Activity: Output every record below precisely as it is written.

Data records:
──────

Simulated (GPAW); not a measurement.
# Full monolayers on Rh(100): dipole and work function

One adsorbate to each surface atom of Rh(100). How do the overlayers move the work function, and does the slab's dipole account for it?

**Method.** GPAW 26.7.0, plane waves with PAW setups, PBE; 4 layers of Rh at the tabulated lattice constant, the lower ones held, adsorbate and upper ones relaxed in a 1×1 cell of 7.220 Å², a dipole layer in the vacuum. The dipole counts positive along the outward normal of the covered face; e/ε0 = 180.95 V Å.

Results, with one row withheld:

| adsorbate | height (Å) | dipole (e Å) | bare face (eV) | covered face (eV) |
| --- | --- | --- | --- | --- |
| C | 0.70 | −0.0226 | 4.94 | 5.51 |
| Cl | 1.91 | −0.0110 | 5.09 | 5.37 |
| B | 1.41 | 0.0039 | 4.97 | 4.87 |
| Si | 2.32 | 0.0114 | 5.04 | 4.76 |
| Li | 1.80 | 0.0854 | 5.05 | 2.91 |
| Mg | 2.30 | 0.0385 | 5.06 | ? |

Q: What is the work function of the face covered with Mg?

──────

Written response:
Simulated (GPAW); not a measurement.
# Full monolayers on Rh(100): dipole and work function

One adsorbate to each surface atom of Rh(100). How do the overlayers move the work function, and does the slab's dipole account for it?

**Method.** GPAW 26.7.0, plane waves with PAW setups, PBE; 4 layers of Rh at the tabulated lattice constant, the lower ones held, adsorbate and upper ones relaxed in a 1×1 cell of 7.220 Å², a dipole layer in the vacuum. The dipole counts positive along the outward normal of the covered face; e/ε0 = 180.95 V Å.

Results, with one row withheld:

| adsorbate | height (Å) | dipole (e Å) | bare face (eV) | covered face (eV) |
| --- | --- | --- | --- | --- |
| C | 0.70 | −0.0226 | 4.94 | 5.51 |
| Cl | 1.91 | −0.0110 | 5.09 | 5.37 |
| B | 1.41 | 0.0039 | 4.97 | 4.87 |
| Si | 2.32 | 0.0114 | 5.04 | 4.76 |
| Li | 1.80 | 0.0854 | 5.05 | 2.91 |
| Mg | 2.30 | 0.0385 | 5.06 | ? |

Q: What is the work function of the face covered with Mg?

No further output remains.